#### Work task
Word for word, give the entries back.

#### Data listing
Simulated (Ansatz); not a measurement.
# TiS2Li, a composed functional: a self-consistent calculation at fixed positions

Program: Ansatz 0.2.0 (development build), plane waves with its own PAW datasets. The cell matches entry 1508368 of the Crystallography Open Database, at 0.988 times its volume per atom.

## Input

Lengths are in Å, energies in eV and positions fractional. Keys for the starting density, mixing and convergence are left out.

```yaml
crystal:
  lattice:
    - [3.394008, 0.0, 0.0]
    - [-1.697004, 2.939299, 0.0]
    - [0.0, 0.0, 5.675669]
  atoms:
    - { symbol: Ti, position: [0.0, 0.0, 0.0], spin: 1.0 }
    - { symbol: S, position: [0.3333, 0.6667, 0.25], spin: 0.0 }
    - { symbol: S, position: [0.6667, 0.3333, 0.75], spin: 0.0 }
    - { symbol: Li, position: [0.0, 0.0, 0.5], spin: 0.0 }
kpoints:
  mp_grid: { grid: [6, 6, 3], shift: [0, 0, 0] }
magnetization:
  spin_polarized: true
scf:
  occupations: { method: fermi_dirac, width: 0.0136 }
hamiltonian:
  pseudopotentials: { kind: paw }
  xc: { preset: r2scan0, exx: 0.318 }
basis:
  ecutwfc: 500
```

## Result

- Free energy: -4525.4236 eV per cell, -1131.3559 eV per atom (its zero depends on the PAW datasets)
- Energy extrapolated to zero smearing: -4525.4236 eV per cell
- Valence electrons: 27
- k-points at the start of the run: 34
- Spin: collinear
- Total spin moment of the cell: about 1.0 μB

#### Response area
Simulated (Ansatz); not a measurement.
# TiS2Li, a composed functional: a self-consistent calculation at fixed positions

Program: Ansatz 0.2.0 (development build), plane waves with its own PAW datasets. The cell matches entry 1508368 of the Crystallography Open Database, at 0.988 times its volume per atom.

## Input

Lengths are in Å, energies in eV and positions fractional. Keys for the starting density, mixing and convergence are left out.

```yaml
crystal:
  lattice:
    - [3.394008, 0.0, 0.0]
    - [-1.697004, 2.939299, 0.0]
    - [0.0, 0.0, 5.675669]
  atoms:
    - { symbol: Ti, position: [0.0, 0.0, 0.0], spin: 1.0 }
    - { symbol: S, position: [0.3333, 0.6667, 0.25], spin: 0.0 }
    - { symbol: S, position: [0.6667, 0.3333, 0.75], spin: 0.0 }
    - { symbol: Li, position: [0.0, 0.0, 0.5], spin: 0.0 }
kpoints:
  mp_grid: { grid: [6, 6, 3], shift: [0, 0, 0] }
magnetization:
  spin_polarized: true
scf:
  occupations: { method: fermi_dirac, width: 0.0136 }
hamiltonian:
  pseudopotentials: { kind: paw }
  xc: { preset: r2scan0, exx: 0.318 }
basis:
  ecutwfc: 500
```

## Result

- Free energy: -4525.4236 eV per cell, -1131.3559 eV per atom (its zero depends on the PAW datasets)
- Energy extrapolated to zero smearing: -4525.4236 eV per cell
- Valence electrons: 27
- k-points at the start of the run: 34
- Spin: collinear
- Total spin moment of the cell: about 1.0 μB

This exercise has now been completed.